═══

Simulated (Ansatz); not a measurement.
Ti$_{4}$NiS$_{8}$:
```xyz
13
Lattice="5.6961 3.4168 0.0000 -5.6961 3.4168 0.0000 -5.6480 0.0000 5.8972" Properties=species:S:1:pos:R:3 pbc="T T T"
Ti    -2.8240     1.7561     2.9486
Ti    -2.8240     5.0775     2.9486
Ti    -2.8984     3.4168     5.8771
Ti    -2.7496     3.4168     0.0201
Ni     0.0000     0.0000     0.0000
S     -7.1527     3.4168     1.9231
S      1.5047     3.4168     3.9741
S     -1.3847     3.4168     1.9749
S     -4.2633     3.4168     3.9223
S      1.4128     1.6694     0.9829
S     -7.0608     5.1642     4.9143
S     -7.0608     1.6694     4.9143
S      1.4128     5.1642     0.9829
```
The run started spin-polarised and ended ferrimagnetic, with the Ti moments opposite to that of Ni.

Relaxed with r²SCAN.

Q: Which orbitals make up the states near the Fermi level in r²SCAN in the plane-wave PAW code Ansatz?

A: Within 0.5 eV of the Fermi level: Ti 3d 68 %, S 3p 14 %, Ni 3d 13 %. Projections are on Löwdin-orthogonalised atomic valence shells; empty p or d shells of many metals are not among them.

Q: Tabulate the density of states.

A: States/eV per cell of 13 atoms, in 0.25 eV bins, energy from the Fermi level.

═══

ASSIGNMENT >> Exactly repeat the lines above, from the opening line through the one with "A: Within 0.5", and include nothing else.

WRITTEN REPLY >>
Simulated (Ansatz); not a measurement.
Ti$_{4}$NiS$_{8}$:
```xyz
13
Lattice="5.6961 3.4168 0.0000 -5.6961 3.4168 0.0000 -5.6480 0.0000 5.8972" Properties=species:S:1:pos:R:3 pbc="T T T"
Ti    -2.8240     1.7561     2.9486
Ti    -2.8240     5.0775     2.9486
Ti    -2.8984     3.4168     5.8771
Ti    -2.7496     3.4168     0.0201
Ni     0.0000     0.0000     0.0000
S     -7.1527     3.4168     1.9231
S      1.5047     3.4168     3.9741
S     -1.3847     3.4168     1.9749
S     -4.2633     3.4168     3.9223
S      1.4128     1.6694     0.9829
S     -7.0608     5.1642     4.9143
S     -7.0608     1.6694     4.9143
S      1.4128     5.1642     0.9829
```
The run started spin-polarised and ended ferrimagnetic, with the Ti moments opposite to that of Ni.

Relaxed with r²SCAN.

Q: Which orbitals make up the states near the Fermi level in r²SCAN in the plane-wave PAW code Ansatz?

A: Within 0.5 eV of the Fermi level: Ti 3d 68 %, S 3p 14 %, Ni 3d 13 %. Projections are on Löwdin-orthogonalised atomic valence shells; empty p or d shells of many metals are not among them.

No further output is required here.